── Data to examine ──
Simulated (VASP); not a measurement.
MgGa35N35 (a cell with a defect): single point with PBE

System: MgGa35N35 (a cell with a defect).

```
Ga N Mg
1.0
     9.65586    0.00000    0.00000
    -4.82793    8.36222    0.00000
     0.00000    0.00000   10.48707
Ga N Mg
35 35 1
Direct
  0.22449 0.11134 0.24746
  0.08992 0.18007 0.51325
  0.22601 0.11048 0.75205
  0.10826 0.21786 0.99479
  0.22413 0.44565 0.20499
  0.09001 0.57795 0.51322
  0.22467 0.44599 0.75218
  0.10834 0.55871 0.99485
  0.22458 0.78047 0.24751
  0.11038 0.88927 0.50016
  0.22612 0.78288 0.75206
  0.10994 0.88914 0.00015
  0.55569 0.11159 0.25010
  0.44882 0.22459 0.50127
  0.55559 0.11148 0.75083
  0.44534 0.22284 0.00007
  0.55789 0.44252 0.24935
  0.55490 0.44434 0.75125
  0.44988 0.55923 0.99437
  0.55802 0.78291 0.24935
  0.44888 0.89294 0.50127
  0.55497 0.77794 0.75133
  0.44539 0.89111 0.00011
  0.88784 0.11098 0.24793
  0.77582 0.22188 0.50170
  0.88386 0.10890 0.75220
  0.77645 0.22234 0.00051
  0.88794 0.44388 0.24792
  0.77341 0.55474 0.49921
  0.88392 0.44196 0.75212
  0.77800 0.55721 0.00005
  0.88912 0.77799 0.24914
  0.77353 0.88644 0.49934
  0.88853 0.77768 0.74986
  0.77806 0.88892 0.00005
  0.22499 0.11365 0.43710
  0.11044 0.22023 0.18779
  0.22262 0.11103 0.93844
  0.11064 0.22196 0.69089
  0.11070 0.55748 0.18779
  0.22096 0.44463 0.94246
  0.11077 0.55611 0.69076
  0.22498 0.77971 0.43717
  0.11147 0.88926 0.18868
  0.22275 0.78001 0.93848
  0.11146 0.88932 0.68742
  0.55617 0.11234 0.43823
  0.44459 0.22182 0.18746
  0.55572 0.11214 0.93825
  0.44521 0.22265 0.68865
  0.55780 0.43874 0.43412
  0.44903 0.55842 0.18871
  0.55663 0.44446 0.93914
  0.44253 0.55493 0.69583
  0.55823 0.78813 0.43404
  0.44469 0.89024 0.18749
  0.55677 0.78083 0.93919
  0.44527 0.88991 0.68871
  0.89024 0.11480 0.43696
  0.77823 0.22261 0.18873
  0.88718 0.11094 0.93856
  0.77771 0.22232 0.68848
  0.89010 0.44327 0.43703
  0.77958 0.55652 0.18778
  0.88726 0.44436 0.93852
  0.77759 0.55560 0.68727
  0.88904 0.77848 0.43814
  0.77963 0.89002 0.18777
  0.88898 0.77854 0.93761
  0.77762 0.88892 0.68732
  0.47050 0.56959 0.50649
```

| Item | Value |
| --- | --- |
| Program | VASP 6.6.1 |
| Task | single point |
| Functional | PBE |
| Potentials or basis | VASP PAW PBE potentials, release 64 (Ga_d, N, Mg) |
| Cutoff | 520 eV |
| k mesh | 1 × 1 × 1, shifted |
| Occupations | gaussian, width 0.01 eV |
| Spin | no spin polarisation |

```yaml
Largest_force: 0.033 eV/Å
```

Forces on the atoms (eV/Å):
───

* [Required action]: Using the records above, copy word for word the line with "Item | Value |", the line with "1, shifted |", and every line between them.

* [Response]:
| Item | Value |
| --- | --- |
| Program | VASP 6.6.1 |
| Task | single point |
| Functional | PBE |
| Potentials or basis | VASP PAW PBE potentials, release 64 (Ga_d, N, Mg) |
| Cutoff | 520 eV |
| k mesh | 1 × 1 × 1, shifted |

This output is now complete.